========================================================================

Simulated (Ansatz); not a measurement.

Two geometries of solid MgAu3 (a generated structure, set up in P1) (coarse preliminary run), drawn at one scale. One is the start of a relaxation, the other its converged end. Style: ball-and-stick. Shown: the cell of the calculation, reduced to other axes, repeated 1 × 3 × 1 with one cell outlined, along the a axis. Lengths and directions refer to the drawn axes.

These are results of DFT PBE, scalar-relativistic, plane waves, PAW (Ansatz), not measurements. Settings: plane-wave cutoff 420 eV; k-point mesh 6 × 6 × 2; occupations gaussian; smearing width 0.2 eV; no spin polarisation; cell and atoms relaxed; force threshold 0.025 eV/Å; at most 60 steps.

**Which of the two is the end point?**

========================================================================

■ Required action: The response must contain every entry, each one identical to the original.

■ Reply:
Simulated (Ansatz); not a measurement.

Two geometries of solid MgAu3 (a generated structure, set up in P1) (coarse preliminary run), drawn at one scale. One is the start of a relaxation, the other its converged end. Style: ball-and-stick. Shown: the cell of the calculation, reduced to other axes, repeated 1 × 3 × 1 with one cell outlined, along the a axis. Lengths and directions refer to the drawn axes.

These are results of DFT PBE, scalar-relativistic, plane waves, PAW (Ansatz), not measurements. Settings: plane-wave cutoff 420 eV; k-point mesh 6 × 6 × 2; occupations gaussian; smearing width 0.2 eV; no spin polarisation; cell and atoms relaxed; force threshold 0.025 eV/Å; at most 60 steps.

**Which of the two is the end point?**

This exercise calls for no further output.